(Record extracts begins)

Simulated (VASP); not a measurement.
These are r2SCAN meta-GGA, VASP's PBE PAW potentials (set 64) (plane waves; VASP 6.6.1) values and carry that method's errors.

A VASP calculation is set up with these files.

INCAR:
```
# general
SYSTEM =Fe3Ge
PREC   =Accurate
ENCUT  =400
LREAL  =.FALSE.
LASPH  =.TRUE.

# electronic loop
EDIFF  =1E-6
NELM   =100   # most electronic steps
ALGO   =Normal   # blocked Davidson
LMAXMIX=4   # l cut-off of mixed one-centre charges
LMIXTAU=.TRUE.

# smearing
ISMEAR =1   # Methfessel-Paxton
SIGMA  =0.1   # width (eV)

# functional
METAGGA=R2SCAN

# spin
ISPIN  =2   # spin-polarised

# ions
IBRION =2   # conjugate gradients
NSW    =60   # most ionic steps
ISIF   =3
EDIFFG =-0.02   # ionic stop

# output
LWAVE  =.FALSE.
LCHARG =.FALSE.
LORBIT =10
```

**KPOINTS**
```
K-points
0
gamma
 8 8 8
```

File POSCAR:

(Record extracts ends)

◆ **Work task**
What is wanted is the full set of entries above, reproduced exactly.

◆ **Response box**
Simulated (VASP); not a measurement.
These are r2SCAN meta-GGA, VASP's PBE PAW potentials (set 64) (plane waves; VASP 6.6.1) values and carry that method's errors.

A VASP calculation is set up with these files.

INCAR:
```
# general
SYSTEM =Fe3Ge
PREC   =Accurate
ENCUT  =400
LREAL  =.FALSE.
LASPH  =.TRUE.

# electronic loop
EDIFF  =1E-6
NELM   =100   # most electronic steps
ALGO   =Normal   # blocked Davidson
LMAXMIX=4   # l cut-off of mixed one-centre charges
LMIXTAU=.TRUE.

# smearing
ISMEAR =1   # Methfessel-Paxton
SIGMA  =0.1   # width (eV)

# functional
METAGGA=R2SCAN

# spin
ISPIN  =2   # spin-polarised

# ions
IBRION =2   # conjugate gradients
NSW    =60   # most ionic steps
ISIF   =3
EDIFFG =-0.02   # ionic stop

# output
LWAVE  =.FALSE.
LCHARG =.FALSE.
LORBIT =10
```

**KPOINTS**
```
K-points
0
gamma
 8 8 8
```

File POSCAR:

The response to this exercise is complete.